§ WORK ITEM:
Word for word, transcribe all of the records.

● ● ● ● ●

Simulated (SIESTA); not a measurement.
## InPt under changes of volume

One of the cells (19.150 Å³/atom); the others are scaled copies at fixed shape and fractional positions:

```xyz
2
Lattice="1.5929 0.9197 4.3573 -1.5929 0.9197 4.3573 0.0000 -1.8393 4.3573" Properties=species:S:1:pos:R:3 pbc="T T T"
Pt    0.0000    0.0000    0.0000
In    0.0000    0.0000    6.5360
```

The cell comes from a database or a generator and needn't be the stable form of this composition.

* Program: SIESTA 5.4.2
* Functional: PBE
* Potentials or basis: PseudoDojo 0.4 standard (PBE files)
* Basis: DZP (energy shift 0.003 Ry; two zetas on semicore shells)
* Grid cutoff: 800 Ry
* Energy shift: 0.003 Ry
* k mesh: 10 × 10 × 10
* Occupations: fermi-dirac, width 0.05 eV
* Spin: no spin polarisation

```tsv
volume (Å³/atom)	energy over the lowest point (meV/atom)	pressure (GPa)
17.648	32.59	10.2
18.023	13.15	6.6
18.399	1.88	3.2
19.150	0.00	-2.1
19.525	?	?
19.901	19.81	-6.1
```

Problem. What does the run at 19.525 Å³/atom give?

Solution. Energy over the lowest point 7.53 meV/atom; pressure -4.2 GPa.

● ● ● ● ●

§ TASK SOLUTION:
Simulated (SIESTA); not a measurement.
## InPt under changes of volume

One of the cells (19.150 Å³/atom); the others are scaled copies at fixed shape and fractional positions:

```xyz
2
Lattice="1.5929 0.9197 4.3573 -1.5929 0.9197 4.3573 0.0000 -1.8393 4.3573" Properties=species:S:1:pos:R:3 pbc="T T T"
Pt    0.0000    0.0000    0.0000
In    0.0000    0.0000    6.5360
```

The cell comes from a database or a generator and needn't be the stable form of this composition.

* Program: SIESTA 5.4.2
* Functional: PBE
* Potentials or basis: PseudoDojo 0.4 standard (PBE files)
* Basis: DZP (energy shift 0.003 Ry; two zetas on semicore shells)
* Grid cutoff: 800 Ry
* Energy shift: 0.003 Ry
* k mesh: 10 × 10 × 10
* Occupations: fermi-dirac, width 0.05 eV
* Spin: no spin polarisation

```tsv
volume (Å³/atom)	energy over the lowest point (meV/atom)	pressure (GPa)
17.648	32.59	10.2
18.023	13.15	6.6
18.399	1.88	3.2
19.150	0.00	-2.1
19.525	?	?
19.901	19.81	-6.1
```

Problem. What does the run at 19.525 Å³/atom give?

Solution. Energy over the lowest point 7.53 meV/atom; pressure -4.2 GPa.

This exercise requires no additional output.